[Start of section]
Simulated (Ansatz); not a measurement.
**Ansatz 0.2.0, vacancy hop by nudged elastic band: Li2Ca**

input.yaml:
[End of section]

> WORK ITEM
Please give the full set of data again exactly.

> WRITTEN REPLY
Simulated (Ansatz); not a measurement.
**Ansatz 0.2.0, vacancy hop by nudged elastic band: Li2Ca**

input.yaml:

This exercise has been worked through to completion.